------------------------------------------------------------

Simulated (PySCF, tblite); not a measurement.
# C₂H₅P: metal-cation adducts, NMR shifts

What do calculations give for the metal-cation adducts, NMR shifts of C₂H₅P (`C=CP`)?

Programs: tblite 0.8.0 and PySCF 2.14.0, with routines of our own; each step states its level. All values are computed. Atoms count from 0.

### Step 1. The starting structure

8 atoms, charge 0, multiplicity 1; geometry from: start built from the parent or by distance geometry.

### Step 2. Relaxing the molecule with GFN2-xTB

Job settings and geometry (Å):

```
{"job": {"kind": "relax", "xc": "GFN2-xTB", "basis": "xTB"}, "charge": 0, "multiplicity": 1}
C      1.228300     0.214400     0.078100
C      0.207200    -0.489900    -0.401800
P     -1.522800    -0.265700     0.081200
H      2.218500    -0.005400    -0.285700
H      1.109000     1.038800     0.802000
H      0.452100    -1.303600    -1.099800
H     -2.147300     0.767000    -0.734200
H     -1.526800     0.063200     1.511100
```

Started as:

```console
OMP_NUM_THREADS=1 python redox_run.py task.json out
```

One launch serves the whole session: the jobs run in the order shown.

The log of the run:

------------------------------------------------------------

ACTIVITY
Please retype, with no changes, the lines that run from the first line of the entries to the line with "What do calculations", both ends included.

EXPECTED ANSWER
Simulated (PySCF, tblite); not a measurement.
# C₂H₅P: metal-cation adducts, NMR shifts

What do calculations give for the metal-cation adducts, NMR shifts of C₂H₅P (`C=CP`)?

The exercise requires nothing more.